ENTRIES SUPPLIED |
——
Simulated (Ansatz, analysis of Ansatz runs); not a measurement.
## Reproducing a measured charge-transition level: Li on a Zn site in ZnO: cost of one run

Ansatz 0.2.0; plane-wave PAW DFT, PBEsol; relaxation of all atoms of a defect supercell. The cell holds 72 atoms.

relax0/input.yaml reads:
——

REQUIREMENT |
Return only the lines spanning from the first line of the material through the line with "Ansatz 0.2.0; plane-wave", copied exactly, both ends kept.

YOUR RESPONSE |
Simulated (Ansatz, analysis of Ansatz runs); not a measurement.
## Reproducing a measured charge-transition level: Li on a Zn site in ZnO: cost of one run

Ansatz 0.2.0; plane-wave PAW DFT, PBEsol; relaxation of all atoms of a defect supercell. The cell holds 72 atoms.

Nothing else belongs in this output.